> Work order: Nothing outside the range below should be printed. Output exactly the lines from the line with "[Runs of the" to the line with "[Hosts, paths, dates, database", both included.

── Records supplied ──

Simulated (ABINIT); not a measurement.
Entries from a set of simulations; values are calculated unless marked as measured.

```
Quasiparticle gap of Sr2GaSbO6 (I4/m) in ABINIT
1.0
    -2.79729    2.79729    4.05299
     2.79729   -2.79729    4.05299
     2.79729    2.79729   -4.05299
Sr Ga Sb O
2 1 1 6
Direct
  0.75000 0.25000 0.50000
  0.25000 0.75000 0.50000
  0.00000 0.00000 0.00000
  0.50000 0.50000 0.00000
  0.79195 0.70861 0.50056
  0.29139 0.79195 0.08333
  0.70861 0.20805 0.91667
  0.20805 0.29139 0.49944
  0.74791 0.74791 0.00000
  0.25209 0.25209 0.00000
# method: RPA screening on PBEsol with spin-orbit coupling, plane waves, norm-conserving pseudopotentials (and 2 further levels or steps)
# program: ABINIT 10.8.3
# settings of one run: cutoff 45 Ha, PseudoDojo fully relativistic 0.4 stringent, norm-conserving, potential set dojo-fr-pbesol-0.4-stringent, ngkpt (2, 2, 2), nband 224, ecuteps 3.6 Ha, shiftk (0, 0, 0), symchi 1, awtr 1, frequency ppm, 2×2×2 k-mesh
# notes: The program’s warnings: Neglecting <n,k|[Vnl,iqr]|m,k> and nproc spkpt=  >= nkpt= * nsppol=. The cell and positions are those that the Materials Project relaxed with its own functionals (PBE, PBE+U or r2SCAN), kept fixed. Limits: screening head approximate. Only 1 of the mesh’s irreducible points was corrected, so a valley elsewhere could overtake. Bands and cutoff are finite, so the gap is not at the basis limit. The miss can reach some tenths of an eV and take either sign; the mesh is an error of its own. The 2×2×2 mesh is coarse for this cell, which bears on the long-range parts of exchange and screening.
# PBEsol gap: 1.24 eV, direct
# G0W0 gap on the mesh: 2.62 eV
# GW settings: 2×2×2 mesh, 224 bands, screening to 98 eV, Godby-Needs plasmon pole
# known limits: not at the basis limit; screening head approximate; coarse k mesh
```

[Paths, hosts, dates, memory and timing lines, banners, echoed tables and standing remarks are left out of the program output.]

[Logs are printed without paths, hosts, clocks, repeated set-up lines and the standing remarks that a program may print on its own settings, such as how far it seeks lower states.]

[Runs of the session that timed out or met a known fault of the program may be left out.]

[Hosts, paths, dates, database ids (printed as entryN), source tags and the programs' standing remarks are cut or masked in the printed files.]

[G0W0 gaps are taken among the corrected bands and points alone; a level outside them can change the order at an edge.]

───

> Answer box:
[Runs of the session that timed out or met a known fault of the program may be left out.]

[Hosts, paths, dates, database ids (printed as entryN), source tags and the programs' standing remarks are cut or masked in the printed files.]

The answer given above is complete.